> **WORK TASK**:
From the listing below, reproduce word for word the part that opens with the line containing "(1) 4.284 eV/Å." and closes with the line containing "(2) 26.1 GPa."; reproduce nothing else.

> **DATA EXCERPTS**:
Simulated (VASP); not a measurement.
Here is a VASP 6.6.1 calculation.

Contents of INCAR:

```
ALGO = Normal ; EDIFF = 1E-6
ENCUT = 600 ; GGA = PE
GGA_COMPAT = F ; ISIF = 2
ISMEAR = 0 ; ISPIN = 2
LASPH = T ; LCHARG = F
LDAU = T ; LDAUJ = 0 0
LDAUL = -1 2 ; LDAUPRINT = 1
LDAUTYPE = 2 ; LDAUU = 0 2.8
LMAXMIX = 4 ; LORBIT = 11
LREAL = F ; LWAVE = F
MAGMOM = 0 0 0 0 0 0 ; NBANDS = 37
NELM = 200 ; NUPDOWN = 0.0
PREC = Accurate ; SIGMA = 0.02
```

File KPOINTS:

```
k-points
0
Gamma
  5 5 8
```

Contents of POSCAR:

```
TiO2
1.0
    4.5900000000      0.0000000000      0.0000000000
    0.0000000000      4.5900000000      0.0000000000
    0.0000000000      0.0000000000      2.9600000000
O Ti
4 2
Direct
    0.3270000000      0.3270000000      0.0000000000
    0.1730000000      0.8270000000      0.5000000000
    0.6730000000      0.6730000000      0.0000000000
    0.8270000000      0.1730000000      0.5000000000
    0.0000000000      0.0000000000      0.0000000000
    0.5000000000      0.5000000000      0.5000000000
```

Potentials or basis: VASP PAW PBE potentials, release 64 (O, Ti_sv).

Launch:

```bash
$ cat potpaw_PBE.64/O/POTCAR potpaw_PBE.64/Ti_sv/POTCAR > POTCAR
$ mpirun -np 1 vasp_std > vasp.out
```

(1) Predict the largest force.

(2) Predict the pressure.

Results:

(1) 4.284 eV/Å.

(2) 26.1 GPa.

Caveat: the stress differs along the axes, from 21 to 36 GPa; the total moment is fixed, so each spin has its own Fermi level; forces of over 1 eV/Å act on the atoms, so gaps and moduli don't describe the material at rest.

> **WORKED SOLUTION**:
(1) 4.284 eV/Å.

(2) 26.1 GPa.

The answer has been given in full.